Action item:
Every record needs to be restated word for word.

Data records:
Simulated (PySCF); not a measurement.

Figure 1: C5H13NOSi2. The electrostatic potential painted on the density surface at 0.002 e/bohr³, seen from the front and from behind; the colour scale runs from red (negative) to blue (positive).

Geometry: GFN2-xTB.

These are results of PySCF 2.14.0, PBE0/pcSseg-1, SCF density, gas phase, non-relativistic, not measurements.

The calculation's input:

Your solution:
Simulated (PySCF); not a measurement.

Figure 1: C5H13NOSi2. The electrostatic potential painted on the density surface at 0.002 e/bohr³, seen from the front and from behind; the colour scale runs from red (negative) to blue (positive).

Geometry: GFN2-xTB.

These are results of PySCF 2.14.0, PBE0/pcSseg-1, SCF density, gas phase, non-relativistic, not measurements.

The calculation's input:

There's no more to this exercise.